● ACTIVITY:
The lines from the top of the listing through the one containing "each Sn: SnSe₂." are to be retyped exactly, with no other lines.

>>

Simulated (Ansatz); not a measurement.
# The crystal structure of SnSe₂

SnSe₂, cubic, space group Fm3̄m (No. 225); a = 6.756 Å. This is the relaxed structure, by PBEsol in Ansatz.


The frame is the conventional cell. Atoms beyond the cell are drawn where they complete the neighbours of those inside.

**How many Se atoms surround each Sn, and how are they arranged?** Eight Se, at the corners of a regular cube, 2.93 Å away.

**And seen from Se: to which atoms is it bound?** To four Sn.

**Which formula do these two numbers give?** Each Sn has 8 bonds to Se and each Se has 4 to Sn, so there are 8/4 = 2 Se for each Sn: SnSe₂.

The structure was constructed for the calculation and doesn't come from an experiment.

<<

● ANSWER SECTION:
Simulated (Ansatz); not a measurement.
# The crystal structure of SnSe₂

SnSe₂, cubic, space group Fm3̄m (No. 225); a = 6.756 Å. This is the relaxed structure, by PBEsol in Ansatz.


The frame is the conventional cell. Atoms beyond the cell are drawn where they complete the neighbours of those inside.

**How many Se atoms surround each Sn, and how are they arranged?** Eight Se, at the corners of a regular cube, 2.93 Å away.

**And seen from Se: to which atoms is it bound?** To four Sn.

**Which formula do these two numbers give?** Each Sn has 8 bonds to Se and each Se has 4 to Sn, so there are 8/4 = 2 Se for each Sn: SnSe₂.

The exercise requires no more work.